* [Required action]: Transcribe every record that appears below, exactly and in full.

--- Records supplied Enclosed Below ---

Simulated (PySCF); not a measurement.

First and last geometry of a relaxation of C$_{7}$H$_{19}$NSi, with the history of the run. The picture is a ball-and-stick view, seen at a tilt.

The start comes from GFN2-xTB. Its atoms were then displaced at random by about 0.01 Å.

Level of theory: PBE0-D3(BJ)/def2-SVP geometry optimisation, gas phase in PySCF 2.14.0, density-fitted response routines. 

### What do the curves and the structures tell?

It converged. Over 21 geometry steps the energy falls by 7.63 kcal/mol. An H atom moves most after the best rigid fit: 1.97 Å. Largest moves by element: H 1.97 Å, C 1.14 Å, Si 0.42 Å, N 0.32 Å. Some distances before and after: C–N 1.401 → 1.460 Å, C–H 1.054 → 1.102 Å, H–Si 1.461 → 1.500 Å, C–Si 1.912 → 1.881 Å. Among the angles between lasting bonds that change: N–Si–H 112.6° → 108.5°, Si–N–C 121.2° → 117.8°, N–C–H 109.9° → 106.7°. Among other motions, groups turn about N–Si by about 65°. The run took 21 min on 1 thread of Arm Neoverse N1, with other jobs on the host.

--- End of Enclosed Records supplied ---

* [Exercise output]:
Simulated (PySCF); not a measurement.

First and last geometry of a relaxation of C$_{7}$H$_{19}$NSi, with the history of the run. The picture is a ball-and-stick view, seen at a tilt.

The start comes from GFN2-xTB. Its atoms were then displaced at random by about 0.01 Å.

Level of theory: PBE0-D3(BJ)/def2-SVP geometry optimisation, gas phase in PySCF 2.14.0, density-fitted response routines. 

### What do the curves and the structures tell?

It converged. Over 21 geometry steps the energy falls by 7.63 kcal/mol. An H atom moves most after the best rigid fit: 1.97 Å. Largest moves by element: H 1.97 Å, C 1.14 Å, Si 0.42 Å, N 0.32 Å. Some distances before and after: C–N 1.401 → 1.460 Å, C–H 1.054 → 1.102 Å, H–Si 1.461 → 1.500 Å, C–Si 1.912 → 1.881 Å. Among the angles between lasting bonds that change: N–Si–H 112.6° → 108.5°, Si–N–C 121.2° → 117.8°, N–C–H 109.9° → 106.7°. Among other motions, groups turn about N–Si by about 65°. The run took 21 min on 1 thread of Arm Neoverse N1, with other jobs on the host.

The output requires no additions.